★ ★ ★

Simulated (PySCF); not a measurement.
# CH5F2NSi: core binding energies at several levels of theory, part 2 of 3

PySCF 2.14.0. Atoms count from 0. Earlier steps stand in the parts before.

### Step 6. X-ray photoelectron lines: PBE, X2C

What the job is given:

★ ★ ★

**ASSIGNMENT**
All the entries above are to be transcribed without any alteration.

**TASK RESULT**
Simulated (PySCF); not a measurement.
# CH5F2NSi: core binding energies at several levels of theory, part 2 of 3

PySCF 2.14.0. Atoms count from 0. Earlier steps stand in the parts before.

### Step 6. X-ray photoelectron lines: PBE, X2C

What the job is given:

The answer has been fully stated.